◆ EXERCISE
Restate the entries word for word, leaving nothing out.

◆ INFORMATION GIVEN
^^^^^^^^^^^^^^^^

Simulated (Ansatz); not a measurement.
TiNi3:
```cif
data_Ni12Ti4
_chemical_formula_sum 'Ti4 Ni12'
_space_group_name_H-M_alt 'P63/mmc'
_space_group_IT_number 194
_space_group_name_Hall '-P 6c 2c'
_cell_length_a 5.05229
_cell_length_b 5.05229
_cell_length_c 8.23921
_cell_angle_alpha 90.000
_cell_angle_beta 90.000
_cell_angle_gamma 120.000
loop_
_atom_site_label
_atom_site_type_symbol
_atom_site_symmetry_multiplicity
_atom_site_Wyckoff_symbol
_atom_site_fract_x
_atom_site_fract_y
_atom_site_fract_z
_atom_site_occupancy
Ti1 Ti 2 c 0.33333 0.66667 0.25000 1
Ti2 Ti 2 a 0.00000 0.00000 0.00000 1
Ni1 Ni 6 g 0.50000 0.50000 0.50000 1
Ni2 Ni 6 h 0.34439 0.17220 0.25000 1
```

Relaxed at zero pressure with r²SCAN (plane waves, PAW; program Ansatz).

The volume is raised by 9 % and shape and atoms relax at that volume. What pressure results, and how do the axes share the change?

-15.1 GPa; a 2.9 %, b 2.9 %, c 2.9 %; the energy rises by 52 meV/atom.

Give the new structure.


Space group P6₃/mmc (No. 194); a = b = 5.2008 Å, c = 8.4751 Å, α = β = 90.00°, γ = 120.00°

^^^^^^^^^^^^^^^^

◆ ANSWER SECTION
Simulated (Ansatz); not a measurement.
TiNi3:
```cif
data_Ni12Ti4
_chemical_formula_sum 'Ti4 Ni12'
_space_group_name_H-M_alt 'P63/mmc'
_space_group_IT_number 194
_space_group_name_Hall '-P 6c 2c'
_cell_length_a 5.05229
_cell_length_b 5.05229
_cell_length_c 8.23921
_cell_angle_alpha 90.000
_cell_angle_beta 90.000
_cell_angle_gamma 120.000
loop_
_atom_site_label
_atom_site_type_symbol
_atom_site_symmetry_multiplicity
_atom_site_Wyckoff_symbol
_atom_site_fract_x
_atom_site_fract_y
_atom_site_fract_z
_atom_site_occupancy
Ti1 Ti 2 c 0.33333 0.66667 0.25000 1
Ti2 Ti 2 a 0.00000 0.00000 0.00000 1
Ni1 Ni 6 g 0.50000 0.50000 0.50000 1
Ni2 Ni 6 h 0.34439 0.17220 0.25000 1
```

Relaxed at zero pressure with r²SCAN (plane waves, PAW; program Ansatz).

The volume is raised by 9 % and shape and atoms relax at that volume. What pressure results, and how do the axes share the change?

-15.1 GPa; a 2.9 %, b 2.9 %, c 2.9 %; the energy rises by 52 meV/atom.

Give the new structure.


Space group P6₃/mmc (No. 194); a = b = 5.2008 Å, c = 8.4751 Å, α = β = 90.00°, γ = 120.00°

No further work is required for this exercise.